■ Assignment
The full set of entries below is to be returned unchanged.

■ Given data
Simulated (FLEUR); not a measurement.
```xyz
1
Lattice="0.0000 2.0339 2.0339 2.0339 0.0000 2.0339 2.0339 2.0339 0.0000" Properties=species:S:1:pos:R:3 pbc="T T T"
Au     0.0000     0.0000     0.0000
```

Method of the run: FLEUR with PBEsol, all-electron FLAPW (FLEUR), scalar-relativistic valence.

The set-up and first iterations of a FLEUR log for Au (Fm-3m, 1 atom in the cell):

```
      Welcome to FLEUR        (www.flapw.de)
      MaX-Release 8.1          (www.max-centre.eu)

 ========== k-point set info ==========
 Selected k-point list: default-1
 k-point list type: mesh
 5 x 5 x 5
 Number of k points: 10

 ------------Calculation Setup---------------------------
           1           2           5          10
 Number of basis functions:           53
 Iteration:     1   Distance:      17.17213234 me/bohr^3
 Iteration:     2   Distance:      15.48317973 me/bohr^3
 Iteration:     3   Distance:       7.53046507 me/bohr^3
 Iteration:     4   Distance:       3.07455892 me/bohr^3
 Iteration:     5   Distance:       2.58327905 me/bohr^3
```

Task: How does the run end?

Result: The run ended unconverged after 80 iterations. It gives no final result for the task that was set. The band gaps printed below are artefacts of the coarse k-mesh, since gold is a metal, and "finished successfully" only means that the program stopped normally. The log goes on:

■ Worked solution
Simulated (FLEUR); not a measurement.
```xyz
1
Lattice="0.0000 2.0339 2.0339 2.0339 0.0000 2.0339 2.0339 2.0339 0.0000" Properties=species:S:1:pos:R:3 pbc="T T T"
Au     0.0000     0.0000     0.0000
```

Method of the run: FLEUR with PBEsol, all-electron FLAPW (FLEUR), scalar-relativistic valence.

The set-up and first iterations of a FLEUR log for Au (Fm-3m, 1 atom in the cell):

```
      Welcome to FLEUR        (www.flapw.de)
      MaX-Release 8.1          (www.max-centre.eu)

 ========== k-point set info ==========
 Selected k-point list: default-1
 k-point list type: mesh
 5 x 5 x 5
 Number of k points: 10

 ------------Calculation Setup---------------------------
           1           2           5          10
 Number of basis functions:           53
 Iteration:     1   Distance:      17.17213234 me/bohr^3
 Iteration:     2   Distance:      15.48317973 me/bohr^3
 Iteration:     3   Distance:       7.53046507 me/bohr^3
 Iteration:     4   Distance:       3.07455892 me/bohr^3
 Iteration:     5   Distance:       2.58327905 me/bohr^3
```

Task: How does the run end?

Result: The run ended unconverged after 80 iterations. It gives no final result for the task that was set. The band gaps printed below are artefacts of the coarse k-mesh, since gold is a metal, and "finished successfully" only means that the program stopped normally. The log goes on:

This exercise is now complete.